Task item - Could you please retype all of the entries exactly as they appear?

Dataset extract -
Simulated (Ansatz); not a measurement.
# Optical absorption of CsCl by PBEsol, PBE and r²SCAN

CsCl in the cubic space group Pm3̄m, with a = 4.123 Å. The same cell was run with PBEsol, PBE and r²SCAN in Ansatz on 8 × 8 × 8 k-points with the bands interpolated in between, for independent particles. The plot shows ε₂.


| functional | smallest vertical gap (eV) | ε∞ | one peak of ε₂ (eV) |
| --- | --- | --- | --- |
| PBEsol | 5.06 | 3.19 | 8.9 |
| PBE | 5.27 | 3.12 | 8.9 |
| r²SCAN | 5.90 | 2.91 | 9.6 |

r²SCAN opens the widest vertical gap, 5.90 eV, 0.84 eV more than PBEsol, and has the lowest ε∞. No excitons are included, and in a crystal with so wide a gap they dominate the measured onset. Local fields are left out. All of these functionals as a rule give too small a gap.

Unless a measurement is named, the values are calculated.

Exercise answer -
Simulated (Ansatz); not a measurement.
# Optical absorption of CsCl by PBEsol, PBE and r²SCAN

CsCl in the cubic space group Pm3̄m, with a = 4.123 Å. The same cell was run with PBEsol, PBE and r²SCAN in Ansatz on 8 × 8 × 8 k-points with the bands interpolated in between, for independent particles. The plot shows ε₂.


| functional | smallest vertical gap (eV) | ε∞ | one peak of ε₂ (eV) |
| --- | --- | --- | --- |
| PBEsol | 5.06 | 3.19 | 8.9 |
| PBE | 5.27 | 3.12 | 8.9 |
| r²SCAN | 5.90 | 2.91 | 9.6 |

r²SCAN opens the widest vertical gap, 5.90 eV, 0.84 eV more than PBEsol, and has the lowest ε∞. No excitons are included, and in a crystal with so wide a gap they dominate the measured onset. Local fields are left out. All of these functionals as a rule give too small a gap.

Unless a measurement is named, the values are calculated.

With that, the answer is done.